§ Required action: The expected output is every entry below, exact in every character.

§ Information given:
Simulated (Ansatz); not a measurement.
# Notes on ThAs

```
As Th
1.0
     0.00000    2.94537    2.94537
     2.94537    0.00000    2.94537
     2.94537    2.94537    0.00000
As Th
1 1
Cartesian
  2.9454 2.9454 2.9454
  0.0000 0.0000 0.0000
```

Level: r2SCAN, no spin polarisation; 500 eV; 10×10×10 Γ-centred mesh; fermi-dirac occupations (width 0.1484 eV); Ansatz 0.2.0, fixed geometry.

§ Answer section:
Simulated (Ansatz); not a measurement.
# Notes on ThAs

```
As Th
1.0
     0.00000    2.94537    2.94537
     2.94537    0.00000    2.94537
     2.94537    2.94537    0.00000
As Th
1 1
Cartesian
  2.9454 2.9454 2.9454
  0.0000 0.0000 0.0000
```

Level: r2SCAN, no spin polarisation; 500 eV; 10×10×10 Γ-centred mesh; fermi-dirac occupations (width 0.1484 eV); Ansatz 0.2.0, fixed geometry.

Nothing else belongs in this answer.